-=-=-=-=-
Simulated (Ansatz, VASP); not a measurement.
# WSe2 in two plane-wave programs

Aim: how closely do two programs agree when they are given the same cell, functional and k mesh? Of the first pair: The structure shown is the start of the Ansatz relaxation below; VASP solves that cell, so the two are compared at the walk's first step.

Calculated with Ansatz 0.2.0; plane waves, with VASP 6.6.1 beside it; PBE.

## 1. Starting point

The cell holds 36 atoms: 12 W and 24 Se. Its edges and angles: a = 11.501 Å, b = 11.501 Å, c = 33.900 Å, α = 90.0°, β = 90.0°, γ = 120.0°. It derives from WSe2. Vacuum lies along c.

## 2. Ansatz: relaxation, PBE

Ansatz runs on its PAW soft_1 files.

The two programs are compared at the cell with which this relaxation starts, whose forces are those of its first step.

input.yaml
-=-=-=-=-

Please copy the material above without changing a single word.

_Exercise solution_
Simulated (Ansatz, VASP); not a measurement.
# WSe2 in two plane-wave programs

Aim: how closely do two programs agree when they are given the same cell, functional and k mesh? Of the first pair: The structure shown is the start of the Ansatz relaxation below; VASP solves that cell, so the two are compared at the walk's first step.

Calculated with Ansatz 0.2.0; plane waves, with VASP 6.6.1 beside it; PBE.

## 1. Starting point

The cell holds 36 atoms: 12 W and 24 Se. Its edges and angles: a = 11.501 Å, b = 11.501 Å, c = 33.900 Å, α = 90.0°, β = 90.0°, γ = 120.0°. It derives from WSe2. Vacuum lies along c.

## 2. Ansatz: relaxation, PBE

Ansatz runs on its PAW soft_1 files.

The two programs are compared at the cell with which this relaxation starts, whose forces are those of its first step.

input.yaml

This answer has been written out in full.